> [Excerpted data]
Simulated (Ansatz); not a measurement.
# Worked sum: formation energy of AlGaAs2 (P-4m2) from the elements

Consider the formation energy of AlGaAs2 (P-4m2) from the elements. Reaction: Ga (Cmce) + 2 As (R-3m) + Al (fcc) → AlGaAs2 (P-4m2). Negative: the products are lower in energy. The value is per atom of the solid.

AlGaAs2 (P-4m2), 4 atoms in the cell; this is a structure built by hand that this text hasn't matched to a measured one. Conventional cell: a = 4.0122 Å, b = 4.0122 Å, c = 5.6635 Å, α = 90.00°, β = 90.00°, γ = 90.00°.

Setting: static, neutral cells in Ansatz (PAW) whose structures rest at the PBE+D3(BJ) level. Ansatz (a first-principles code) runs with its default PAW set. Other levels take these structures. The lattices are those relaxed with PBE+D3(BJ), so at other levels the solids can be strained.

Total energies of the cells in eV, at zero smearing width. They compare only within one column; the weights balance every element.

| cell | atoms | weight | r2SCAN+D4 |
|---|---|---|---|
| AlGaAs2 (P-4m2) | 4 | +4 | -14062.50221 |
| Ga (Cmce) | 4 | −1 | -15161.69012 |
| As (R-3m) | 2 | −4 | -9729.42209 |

> [Assigned task] From the data above, output only the lines between the line containing "4 | +4 | -14062.50221 |" and the line containing "4 | −1 | -15161.69012 |", inclusive, exactly as written.

> [Response]
| AlGaAs2 (P-4m2) | 4 | +4 | -14062.50221 |
| Ga (Cmce) | 4 | −1 | -15161.69012 |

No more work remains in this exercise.